==============================

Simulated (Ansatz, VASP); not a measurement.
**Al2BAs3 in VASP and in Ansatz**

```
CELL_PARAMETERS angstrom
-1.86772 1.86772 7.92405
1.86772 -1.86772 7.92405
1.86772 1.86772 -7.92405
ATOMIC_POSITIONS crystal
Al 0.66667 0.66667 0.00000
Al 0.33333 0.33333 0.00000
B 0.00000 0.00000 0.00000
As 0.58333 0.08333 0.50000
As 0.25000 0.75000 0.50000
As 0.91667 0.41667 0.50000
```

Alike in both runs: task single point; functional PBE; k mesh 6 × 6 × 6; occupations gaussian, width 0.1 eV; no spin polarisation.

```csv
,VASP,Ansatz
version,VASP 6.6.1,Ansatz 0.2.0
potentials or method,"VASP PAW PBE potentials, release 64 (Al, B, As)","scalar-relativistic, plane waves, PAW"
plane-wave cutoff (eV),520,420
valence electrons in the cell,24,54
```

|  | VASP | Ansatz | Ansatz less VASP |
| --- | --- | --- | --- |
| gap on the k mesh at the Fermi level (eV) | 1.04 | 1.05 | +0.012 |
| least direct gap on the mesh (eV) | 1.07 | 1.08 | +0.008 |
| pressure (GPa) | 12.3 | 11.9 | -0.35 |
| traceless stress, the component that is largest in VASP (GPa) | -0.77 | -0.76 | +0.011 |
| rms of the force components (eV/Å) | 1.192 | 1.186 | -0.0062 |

==============================

WORK ORDER> All entries are to be reproduced verbatim, with none omitted.

SOLUTION>
Simulated (Ansatz, VASP); not a measurement.
**Al2BAs3 in VASP and in Ansatz**

```
CELL_PARAMETERS angstrom
-1.86772 1.86772 7.92405
1.86772 -1.86772 7.92405
1.86772 1.86772 -7.92405
ATOMIC_POSITIONS crystal
Al 0.66667 0.66667 0.00000
Al 0.33333 0.33333 0.00000
B 0.00000 0.00000 0.00000
As 0.58333 0.08333 0.50000
As 0.25000 0.75000 0.50000
As 0.91667 0.41667 0.50000
```

Alike in both runs: task single point; functional PBE; k mesh 6 × 6 × 6; occupations gaussian, width 0.1 eV; no spin polarisation.

```csv
,VASP,Ansatz
version,VASP 6.6.1,Ansatz 0.2.0
potentials or method,"VASP PAW PBE potentials, release 64 (Al, B, As)","scalar-relativistic, plane waves, PAW"
plane-wave cutoff (eV),520,420
valence electrons in the cell,24,54
```

|  | VASP | Ansatz | Ansatz less VASP |
| --- | --- | --- | --- |
| gap on the k mesh at the Fermi level (eV) | 1.04 | 1.05 | +0.012 |
| least direct gap on the mesh (eV) | 1.07 | 1.08 | +0.008 |
| pressure (GPa) | 12.3 | 11.9 | -0.35 |
| traceless stress, the component that is largest in VASP (GPa) | -0.77 | -0.76 | +0.011 |
| rms of the force components (eV/Å) | 1.192 | 1.186 | -0.0062 |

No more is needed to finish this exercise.